* **BRIEF**: For each line in the data below, write an exact copy.

━━ SOURCE DATA

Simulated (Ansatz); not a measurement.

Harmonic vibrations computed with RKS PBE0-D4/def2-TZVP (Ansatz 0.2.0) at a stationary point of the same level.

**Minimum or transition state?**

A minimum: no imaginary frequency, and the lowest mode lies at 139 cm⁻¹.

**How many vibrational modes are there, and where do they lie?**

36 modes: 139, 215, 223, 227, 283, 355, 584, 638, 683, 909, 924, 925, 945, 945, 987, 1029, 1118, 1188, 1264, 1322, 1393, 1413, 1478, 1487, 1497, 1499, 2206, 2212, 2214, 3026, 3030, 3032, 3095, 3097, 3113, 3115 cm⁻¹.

━━━━

* **WRITTEN ANSWER**:
Simulated (Ansatz); not a measurement.

Harmonic vibrations computed with RKS PBE0-D4/def2-TZVP (Ansatz 0.2.0) at a stationary point of the same level.

**Minimum or transition state?**

A minimum: no imaginary frequency, and the lowest mode lies at 139 cm⁻¹.

**How many vibrational modes are there, and where do they lie?**

36 modes: 139, 215, 223, 227, 283, 355, 584, 638, 683, 909, 924, 925, 945, 945, 987, 1029, 1118, 1188, 1264, 1322, 1393, 1413, 1478, 1487, 1497, 1499, 2206, 2212, 2214, 3026, 3030, 3032, 3095, 3097, 3113, 3115 cm⁻¹.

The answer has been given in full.